**TASK ITEM:** Retype each line of the listing below, from the first through the one holding "POTCAR, in this", with no other lines.

**DATA LISTING:**
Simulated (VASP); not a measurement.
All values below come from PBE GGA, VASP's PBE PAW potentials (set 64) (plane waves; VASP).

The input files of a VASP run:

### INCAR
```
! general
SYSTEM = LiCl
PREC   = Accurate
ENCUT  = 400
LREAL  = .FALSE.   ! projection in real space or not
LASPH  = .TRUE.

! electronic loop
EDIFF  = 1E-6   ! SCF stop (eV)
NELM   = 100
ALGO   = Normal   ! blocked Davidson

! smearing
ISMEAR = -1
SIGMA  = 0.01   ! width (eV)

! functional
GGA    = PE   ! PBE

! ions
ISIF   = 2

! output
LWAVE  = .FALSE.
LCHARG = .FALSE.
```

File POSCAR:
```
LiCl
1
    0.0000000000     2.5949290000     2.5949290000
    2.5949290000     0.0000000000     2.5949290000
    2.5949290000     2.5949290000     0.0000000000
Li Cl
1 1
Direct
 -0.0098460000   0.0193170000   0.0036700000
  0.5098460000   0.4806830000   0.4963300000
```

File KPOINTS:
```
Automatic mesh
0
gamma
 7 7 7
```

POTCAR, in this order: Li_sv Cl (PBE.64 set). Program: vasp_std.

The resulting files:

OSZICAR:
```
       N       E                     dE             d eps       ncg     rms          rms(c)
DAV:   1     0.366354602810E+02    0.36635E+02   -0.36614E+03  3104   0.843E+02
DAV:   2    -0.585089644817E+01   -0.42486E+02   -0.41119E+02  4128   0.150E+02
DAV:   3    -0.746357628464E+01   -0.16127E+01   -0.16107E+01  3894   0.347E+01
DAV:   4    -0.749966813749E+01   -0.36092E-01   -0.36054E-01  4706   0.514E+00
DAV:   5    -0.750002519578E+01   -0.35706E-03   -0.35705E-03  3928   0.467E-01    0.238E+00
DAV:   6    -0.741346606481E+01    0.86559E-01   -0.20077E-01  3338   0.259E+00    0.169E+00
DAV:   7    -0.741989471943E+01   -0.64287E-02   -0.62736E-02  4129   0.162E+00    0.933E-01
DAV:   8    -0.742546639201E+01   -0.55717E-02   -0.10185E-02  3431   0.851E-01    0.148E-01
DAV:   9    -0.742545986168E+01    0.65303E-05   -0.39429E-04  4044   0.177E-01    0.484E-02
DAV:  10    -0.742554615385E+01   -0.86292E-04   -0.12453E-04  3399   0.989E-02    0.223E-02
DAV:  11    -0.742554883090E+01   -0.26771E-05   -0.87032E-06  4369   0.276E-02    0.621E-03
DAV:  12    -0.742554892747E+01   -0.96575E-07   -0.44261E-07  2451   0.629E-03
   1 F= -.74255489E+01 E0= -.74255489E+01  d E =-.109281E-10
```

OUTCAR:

**ANSWER AREA:**
Simulated (VASP); not a measurement.
All values below come from PBE GGA, VASP's PBE PAW potentials (set 64) (plane waves; VASP).

The input files of a VASP run:

### INCAR
```
! general
SYSTEM = LiCl
PREC   = Accurate
ENCUT  = 400
LREAL  = .FALSE.   ! projection in real space or not
LASPH  = .TRUE.

! electronic loop
EDIFF  = 1E-6   ! SCF stop (eV)
NELM   = 100
ALGO   = Normal   ! blocked Davidson

! smearing
ISMEAR = -1
SIGMA  = 0.01   ! width (eV)

! functional
GGA    = PE   ! PBE

! ions
ISIF   = 2

! output
LWAVE  = .FALSE.
LCHARG = .FALSE.
```

File POSCAR:
```
LiCl
1
    0.0000000000     2.5949290000     2.5949290000
    2.5949290000     0.0000000000     2.5949290000
    2.5949290000     2.5949290000     0.0000000000
Li Cl
1 1
Direct
 -0.0098460000   0.0193170000   0.0036700000
  0.5098460000   0.4806830000   0.4963300000
```

File KPOINTS:
```
Automatic mesh
0
gamma
 7 7 7
```

POTCAR, in this order: Li_sv Cl (PBE.64 set). Program: vasp_std.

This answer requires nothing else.